BRIEF
Only the lines from the one containing "Force on atom" through the one containing "The functional is" should be printed, exactly as they appear below, with both ends included.

INFORMATION GIVEN
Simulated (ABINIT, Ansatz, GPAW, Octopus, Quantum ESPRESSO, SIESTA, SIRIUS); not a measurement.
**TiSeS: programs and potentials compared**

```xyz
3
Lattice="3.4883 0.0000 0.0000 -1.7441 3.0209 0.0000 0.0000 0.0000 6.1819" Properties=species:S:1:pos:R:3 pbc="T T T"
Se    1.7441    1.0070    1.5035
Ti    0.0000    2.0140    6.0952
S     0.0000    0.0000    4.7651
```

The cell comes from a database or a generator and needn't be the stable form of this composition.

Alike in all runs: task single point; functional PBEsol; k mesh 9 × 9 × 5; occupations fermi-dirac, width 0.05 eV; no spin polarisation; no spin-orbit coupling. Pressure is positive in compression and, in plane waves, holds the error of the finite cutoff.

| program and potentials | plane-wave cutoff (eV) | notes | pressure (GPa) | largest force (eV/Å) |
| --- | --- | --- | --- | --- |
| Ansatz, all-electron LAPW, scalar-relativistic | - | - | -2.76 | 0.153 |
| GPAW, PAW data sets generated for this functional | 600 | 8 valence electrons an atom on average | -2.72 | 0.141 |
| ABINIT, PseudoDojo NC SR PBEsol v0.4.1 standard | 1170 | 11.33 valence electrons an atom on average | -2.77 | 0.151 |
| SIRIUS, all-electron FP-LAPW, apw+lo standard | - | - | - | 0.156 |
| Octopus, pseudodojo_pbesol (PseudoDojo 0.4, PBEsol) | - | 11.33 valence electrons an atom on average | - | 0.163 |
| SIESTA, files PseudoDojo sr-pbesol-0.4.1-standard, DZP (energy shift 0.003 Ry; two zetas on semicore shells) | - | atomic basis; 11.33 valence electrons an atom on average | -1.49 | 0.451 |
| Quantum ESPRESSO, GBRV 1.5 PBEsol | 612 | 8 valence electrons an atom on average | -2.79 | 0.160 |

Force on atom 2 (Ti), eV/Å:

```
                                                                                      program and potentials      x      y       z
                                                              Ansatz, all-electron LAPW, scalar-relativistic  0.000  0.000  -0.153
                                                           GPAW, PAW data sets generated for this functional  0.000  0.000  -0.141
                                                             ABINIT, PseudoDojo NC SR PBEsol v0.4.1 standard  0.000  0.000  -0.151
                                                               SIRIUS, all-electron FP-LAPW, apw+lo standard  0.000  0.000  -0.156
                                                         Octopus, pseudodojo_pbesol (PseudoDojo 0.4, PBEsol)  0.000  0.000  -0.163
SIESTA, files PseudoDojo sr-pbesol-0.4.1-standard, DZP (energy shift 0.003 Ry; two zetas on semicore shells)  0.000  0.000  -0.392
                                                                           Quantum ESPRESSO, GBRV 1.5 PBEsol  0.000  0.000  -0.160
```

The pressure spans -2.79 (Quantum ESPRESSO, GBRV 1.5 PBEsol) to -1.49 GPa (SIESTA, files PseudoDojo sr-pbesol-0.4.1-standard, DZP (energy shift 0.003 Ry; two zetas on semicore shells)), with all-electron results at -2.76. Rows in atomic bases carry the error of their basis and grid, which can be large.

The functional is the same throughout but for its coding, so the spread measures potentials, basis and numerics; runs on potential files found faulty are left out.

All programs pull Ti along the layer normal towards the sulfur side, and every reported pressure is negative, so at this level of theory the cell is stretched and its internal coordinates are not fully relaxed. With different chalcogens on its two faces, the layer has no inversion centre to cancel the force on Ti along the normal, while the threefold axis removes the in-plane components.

RESPONSE
Force on atom 2 (Ti), eV/Å:

```
                                                                                      program and potentials      x      y       z
                                                              Ansatz, all-electron LAPW, scalar-relativistic  0.000  0.000  -0.153
                                                           GPAW, PAW data sets generated for this functional  0.000  0.000  -0.141
                                                             ABINIT, PseudoDojo NC SR PBEsol v0.4.1 standard  0.000  0.000  -0.151
                                                               SIRIUS, all-electron FP-LAPW, apw+lo standard  0.000  0.000  -0.156
                                                         Octopus, pseudodojo_pbesol (PseudoDojo 0.4, PBEsol)  0.000  0.000  -0.163
SIESTA, files PseudoDojo sr-pbesol-0.4.1-standard, DZP (energy shift 0.003 Ry; two zetas on semicore shells)  0.000  0.000  -0.392
                                                                           Quantum ESPRESSO, GBRV 1.5 PBEsol  0.000  0.000  -0.160
```

The pressure spans -2.79 (Quantum ESPRESSO, GBRV 1.5 PBEsol) to -1.49 GPa (SIESTA, files PseudoDojo sr-pbesol-0.4.1-standard, DZP (energy shift 0.003 Ry; two zetas on semicore shells)), with all-electron results at -2.76. Rows in atomic bases carry the error of their basis and grid, which can be large.

The functional is the same throughout but for its coding, so the spread measures potentials, basis and numerics; runs on potential files found faulty are left out.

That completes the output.